#### [Work item]
Write out the data below exactly, from its first line to the line containing "Level of theory: PBEsol", that line included.

****************************************

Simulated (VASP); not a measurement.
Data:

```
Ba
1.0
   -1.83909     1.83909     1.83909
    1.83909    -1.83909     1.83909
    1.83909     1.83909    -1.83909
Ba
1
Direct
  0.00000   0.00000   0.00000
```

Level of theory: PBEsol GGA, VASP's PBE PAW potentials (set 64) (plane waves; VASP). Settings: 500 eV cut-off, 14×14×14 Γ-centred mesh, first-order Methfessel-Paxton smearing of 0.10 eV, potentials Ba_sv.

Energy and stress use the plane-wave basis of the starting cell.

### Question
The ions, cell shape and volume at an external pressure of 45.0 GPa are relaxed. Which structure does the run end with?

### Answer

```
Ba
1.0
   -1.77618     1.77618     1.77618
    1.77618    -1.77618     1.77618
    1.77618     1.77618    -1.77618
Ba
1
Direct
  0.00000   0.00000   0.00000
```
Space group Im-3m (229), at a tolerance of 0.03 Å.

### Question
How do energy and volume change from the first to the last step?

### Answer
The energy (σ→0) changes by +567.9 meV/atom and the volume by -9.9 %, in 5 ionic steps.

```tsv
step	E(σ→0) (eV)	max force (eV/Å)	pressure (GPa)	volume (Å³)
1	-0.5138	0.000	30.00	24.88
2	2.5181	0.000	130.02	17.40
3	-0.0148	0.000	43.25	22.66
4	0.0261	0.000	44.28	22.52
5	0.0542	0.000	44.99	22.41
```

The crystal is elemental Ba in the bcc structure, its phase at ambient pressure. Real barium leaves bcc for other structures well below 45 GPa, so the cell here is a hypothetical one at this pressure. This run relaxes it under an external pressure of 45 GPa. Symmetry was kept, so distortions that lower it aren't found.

****************************************

#### [Expected answer]
Simulated (VASP); not a measurement.
Data:

```
Ba
1.0
   -1.83909     1.83909     1.83909
    1.83909    -1.83909     1.83909
    1.83909     1.83909    -1.83909
Ba
1
Direct
  0.00000   0.00000   0.00000
```

Level of theory: PBEsol GGA, VASP's PBE PAW potentials (set 64) (plane waves; VASP). Settings: 500 eV cut-off, 14×14×14 Γ-centred mesh, first-order Methfessel-Paxton smearing of 0.10 eV, potentials Ba_sv.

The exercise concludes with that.